• [Required action]: Below are some records; output all of them exactly.

• [Entries provided]:
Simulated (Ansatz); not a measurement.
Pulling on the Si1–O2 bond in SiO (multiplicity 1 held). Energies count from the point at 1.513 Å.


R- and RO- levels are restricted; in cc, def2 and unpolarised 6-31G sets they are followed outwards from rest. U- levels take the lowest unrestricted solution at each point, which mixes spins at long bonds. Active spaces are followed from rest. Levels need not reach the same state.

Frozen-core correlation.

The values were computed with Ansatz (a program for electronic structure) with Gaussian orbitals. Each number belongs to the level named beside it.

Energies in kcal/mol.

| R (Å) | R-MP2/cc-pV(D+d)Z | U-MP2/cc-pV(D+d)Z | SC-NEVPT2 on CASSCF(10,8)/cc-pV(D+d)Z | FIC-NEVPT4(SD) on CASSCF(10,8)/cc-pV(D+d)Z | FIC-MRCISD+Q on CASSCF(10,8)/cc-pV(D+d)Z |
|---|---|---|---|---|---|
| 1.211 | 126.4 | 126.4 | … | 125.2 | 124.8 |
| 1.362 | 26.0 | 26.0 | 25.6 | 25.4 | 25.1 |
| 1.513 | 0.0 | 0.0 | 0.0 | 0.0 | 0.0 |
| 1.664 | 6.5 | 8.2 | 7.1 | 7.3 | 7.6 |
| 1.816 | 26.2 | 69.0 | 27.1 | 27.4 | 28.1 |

• [Response]:
Simulated (Ansatz); not a measurement.
Pulling on the Si1–O2 bond in SiO (multiplicity 1 held). Energies count from the point at 1.513 Å.


R- and RO- levels are restricted; in cc, def2 and unpolarised 6-31G sets they are followed outwards from rest. U- levels take the lowest unrestricted solution at each point, which mixes spins at long bonds. Active spaces are followed from rest. Levels need not reach the same state.

Frozen-core correlation.

The values were computed with Ansatz (a program for electronic structure) with Gaussian orbitals. Each number belongs to the level named beside it.

Energies in kcal/mol.

| R (Å) | R-MP2/cc-pV(D+d)Z | U-MP2/cc-pV(D+d)Z | SC-NEVPT2 on CASSCF(10,8)/cc-pV(D+d)Z | FIC-NEVPT4(SD) on CASSCF(10,8)/cc-pV(D+d)Z | FIC-MRCISD+Q on CASSCF(10,8)/cc-pV(D+d)Z |
|---|---|---|---|---|---|
| 1.211 | 126.4 | 126.4 | … | 125.2 | 124.8 |
| 1.362 | 26.0 | 26.0 | 25.6 | 25.4 | 25.1 |
| 1.513 | 0.0 | 0.0 | 0.0 | 0.0 | 0.0 |
| 1.664 | 6.5 | 8.2 | 7.1 | 7.3 | 7.6 |
| 1.816 | 26.2 | 69.0 | 27.1 | 27.4 | 28.1 |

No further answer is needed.